## Action item
Every line of the material below needs to be written out exactly, please.

## Dataset
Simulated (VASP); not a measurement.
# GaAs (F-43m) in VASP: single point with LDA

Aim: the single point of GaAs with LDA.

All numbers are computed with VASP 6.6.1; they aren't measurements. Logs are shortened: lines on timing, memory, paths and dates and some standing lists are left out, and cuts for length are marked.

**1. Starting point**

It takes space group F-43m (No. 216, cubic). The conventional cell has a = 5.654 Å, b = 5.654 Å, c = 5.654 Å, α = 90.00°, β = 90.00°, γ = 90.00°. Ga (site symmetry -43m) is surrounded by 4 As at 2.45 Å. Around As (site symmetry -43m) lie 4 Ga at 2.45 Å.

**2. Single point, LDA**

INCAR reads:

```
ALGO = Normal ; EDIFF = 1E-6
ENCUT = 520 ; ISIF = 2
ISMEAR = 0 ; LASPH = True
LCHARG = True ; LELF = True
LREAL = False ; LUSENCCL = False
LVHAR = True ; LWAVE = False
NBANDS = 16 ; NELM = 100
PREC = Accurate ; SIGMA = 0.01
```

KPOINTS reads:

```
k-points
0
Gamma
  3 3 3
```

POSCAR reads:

## Exercise answer
Simulated (VASP); not a measurement.
# GaAs (F-43m) in VASP: single point with LDA

Aim: the single point of GaAs with LDA.

All numbers are computed with VASP 6.6.1; they aren't measurements. Logs are shortened: lines on timing, memory, paths and dates and some standing lists are left out, and cuts for length are marked.

**1. Starting point**

It takes space group F-43m (No. 216, cubic). The conventional cell has a = 5.654 Å, b = 5.654 Å, c = 5.654 Å, α = 90.00°, β = 90.00°, γ = 90.00°. Ga (site symmetry -43m) is surrounded by 4 As at 2.45 Å. Around As (site symmetry -43m) lie 4 Ga at 2.45 Å.

**2. Single point, LDA**

INCAR reads:

```
ALGO = Normal ; EDIFF = 1E-6
ENCUT = 520 ; ISIF = 2
ISMEAR = 0 ; LASPH = True
LCHARG = True ; LELF = True
LREAL = False ; LUSENCCL = False
LVHAR = True ; LWAVE = False
NBANDS = 16 ; NELM = 100
PREC = Accurate ; SIGMA = 0.01
```

KPOINTS reads:

```
k-points
0
Gamma
  3 3 3
```

POSCAR reads:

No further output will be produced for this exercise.